§ ACTION ITEM:
All of the records below need to be copied exactly.

::::

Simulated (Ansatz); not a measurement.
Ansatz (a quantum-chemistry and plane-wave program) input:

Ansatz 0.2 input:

::::

§ TASK OUTPUT:
Simulated (Ansatz); not a measurement.
Ansatz (a quantum-chemistry and plane-wave program) input:

Ansatz 0.2 input:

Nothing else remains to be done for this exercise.